Work order → Leaving nothing out, set down all the data exactly.

Extracted data →
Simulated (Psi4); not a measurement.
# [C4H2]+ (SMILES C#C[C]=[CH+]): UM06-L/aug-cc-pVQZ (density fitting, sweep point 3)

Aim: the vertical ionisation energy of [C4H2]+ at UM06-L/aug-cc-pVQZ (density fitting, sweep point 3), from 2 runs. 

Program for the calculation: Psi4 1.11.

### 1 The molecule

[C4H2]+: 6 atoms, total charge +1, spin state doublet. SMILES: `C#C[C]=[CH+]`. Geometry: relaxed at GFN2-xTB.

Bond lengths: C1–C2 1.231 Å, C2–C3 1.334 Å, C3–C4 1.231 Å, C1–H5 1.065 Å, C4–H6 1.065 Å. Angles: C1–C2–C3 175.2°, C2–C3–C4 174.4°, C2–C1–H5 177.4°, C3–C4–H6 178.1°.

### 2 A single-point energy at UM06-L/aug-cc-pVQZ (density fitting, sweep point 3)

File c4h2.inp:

Reply →
Simulated (Psi4); not a measurement.
# [C4H2]+ (SMILES C#C[C]=[CH+]): UM06-L/aug-cc-pVQZ (density fitting, sweep point 3)

Aim: the vertical ionisation energy of [C4H2]+ at UM06-L/aug-cc-pVQZ (density fitting, sweep point 3), from 2 runs. 

Program for the calculation: Psi4 1.11.

### 1 The molecule

[C4H2]+: 6 atoms, total charge +1, spin state doublet. SMILES: `C#C[C]=[CH+]`. Geometry: relaxed at GFN2-xTB.

Bond lengths: C1–C2 1.231 Å, C2–C3 1.334 Å, C3–C4 1.231 Å, C1–H5 1.065 Å, C4–H6 1.065 Å. Angles: C1–C2–C3 175.2°, C2–C3–C4 174.4°, C2–C1–H5 177.4°, C3–C4–H6 178.1°.

### 2 A single-point energy at UM06-L/aug-cc-pVQZ (density fitting, sweep point 3)

File c4h2.inp:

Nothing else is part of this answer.